■ Exercise: Give back an exact copy of the lines below, from the first through the line with "Answer: As far"; please stop there.

=== Begin Enclosure ===
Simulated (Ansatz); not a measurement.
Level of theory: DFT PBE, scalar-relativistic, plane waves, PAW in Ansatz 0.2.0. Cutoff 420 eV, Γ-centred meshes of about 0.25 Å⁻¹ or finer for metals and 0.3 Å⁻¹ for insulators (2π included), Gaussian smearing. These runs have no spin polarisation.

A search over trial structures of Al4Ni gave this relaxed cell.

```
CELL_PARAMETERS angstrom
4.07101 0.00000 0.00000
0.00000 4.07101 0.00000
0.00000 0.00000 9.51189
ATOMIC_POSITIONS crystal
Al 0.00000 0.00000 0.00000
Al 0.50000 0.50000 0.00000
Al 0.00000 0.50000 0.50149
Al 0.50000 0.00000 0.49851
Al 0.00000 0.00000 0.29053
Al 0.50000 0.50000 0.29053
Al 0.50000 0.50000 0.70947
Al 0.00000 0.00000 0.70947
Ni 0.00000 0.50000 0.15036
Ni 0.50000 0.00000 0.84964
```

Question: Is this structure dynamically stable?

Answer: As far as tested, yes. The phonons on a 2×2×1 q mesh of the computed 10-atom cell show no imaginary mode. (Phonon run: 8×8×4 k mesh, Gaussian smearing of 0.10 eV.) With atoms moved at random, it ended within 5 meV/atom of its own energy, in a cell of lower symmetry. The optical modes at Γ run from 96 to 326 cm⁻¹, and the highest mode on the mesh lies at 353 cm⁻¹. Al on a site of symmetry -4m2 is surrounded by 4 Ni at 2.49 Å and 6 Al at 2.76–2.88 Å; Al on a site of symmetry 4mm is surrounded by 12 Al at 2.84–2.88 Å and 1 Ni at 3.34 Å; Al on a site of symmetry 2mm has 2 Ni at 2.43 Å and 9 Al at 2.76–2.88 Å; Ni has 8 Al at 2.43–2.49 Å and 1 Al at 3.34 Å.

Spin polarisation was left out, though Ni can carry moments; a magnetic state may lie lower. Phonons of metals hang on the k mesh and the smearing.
=== End Enclosure ===

■ Answer section:
Simulated (Ansatz); not a measurement.
Level of theory: DFT PBE, scalar-relativistic, plane waves, PAW in Ansatz 0.2.0. Cutoff 420 eV, Γ-centred meshes of about 0.25 Å⁻¹ or finer for metals and 0.3 Å⁻¹ for insulators (2π included), Gaussian smearing. These runs have no spin polarisation.

A search over trial structures of Al4Ni gave this relaxed cell.

```
CELL_PARAMETERS angstrom
4.07101 0.00000 0.00000
0.00000 4.07101 0.00000
0.00000 0.00000 9.51189
ATOMIC_POSITIONS crystal
Al 0.00000 0.00000 0.00000
Al 0.50000 0.50000 0.00000
Al 0.00000 0.50000 0.50149
Al 0.50000 0.00000 0.49851
Al 0.00000 0.00000 0.29053
Al 0.50000 0.50000 0.29053
Al 0.50000 0.50000 0.70947
Al 0.00000 0.00000 0.70947
Ni 0.00000 0.50000 0.15036
Ni 0.50000 0.00000 0.84964
```

Question: Is this structure dynamically stable?

Answer: As far as tested, yes. The phonons on a 2×2×1 q mesh of the computed 10-atom cell show no imaginary mode. (Phonon run: 8×8×4 k mesh, Gaussian smearing of 0.10 eV.) With atoms moved at random, it ended within 5 meV/atom of its own energy, in a cell of lower symmetry. The optical modes at Γ run from 96 to 326 cm⁻¹, and the highest mode on the mesh lies at 353 cm⁻¹. Al on a site of symmetry -4m2 is surrounded by 4 Ni at 2.49 Å and 6 Al at 2.76–2.88 Å; Al on a site of symmetry 4mm is surrounded by 12 Al at 2.84–2.88 Å and 1 Ni at 3.34 Å; Al on a site of symmetry 2mm has 2 Ni at 2.43 Å and 9 Al at 2.76–2.88 Å; Ni has 8 Al at 2.43–2.49 Å and 1 Al at 3.34 Å.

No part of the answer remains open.